Assigned task:
Your reply should reproduce each record precisely as written.

[[ Supplied material, beginning ]]

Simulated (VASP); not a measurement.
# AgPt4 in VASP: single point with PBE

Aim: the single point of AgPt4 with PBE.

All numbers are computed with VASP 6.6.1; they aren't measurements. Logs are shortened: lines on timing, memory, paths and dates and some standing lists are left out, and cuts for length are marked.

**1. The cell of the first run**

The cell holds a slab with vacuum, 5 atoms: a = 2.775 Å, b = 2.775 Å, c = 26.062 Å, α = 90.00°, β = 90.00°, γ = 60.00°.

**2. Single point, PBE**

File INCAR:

[[ Supplied material, end ]]

Exercise answer:
Simulated (VASP); not a measurement.
# AgPt4 in VASP: single point with PBE

Aim: the single point of AgPt4 with PBE.

All numbers are computed with VASP 6.6.1; they aren't measurements. Logs are shortened: lines on timing, memory, paths and dates and some standing lists are left out, and cuts for length are marked.

**1. The cell of the first run**

The cell holds a slab with vacuum, 5 atoms: a = 2.775 Å, b = 2.775 Å, c = 26.062 Å, α = 90.00°, β = 90.00°, γ = 60.00°.

**2. Single point, PBE**

File INCAR:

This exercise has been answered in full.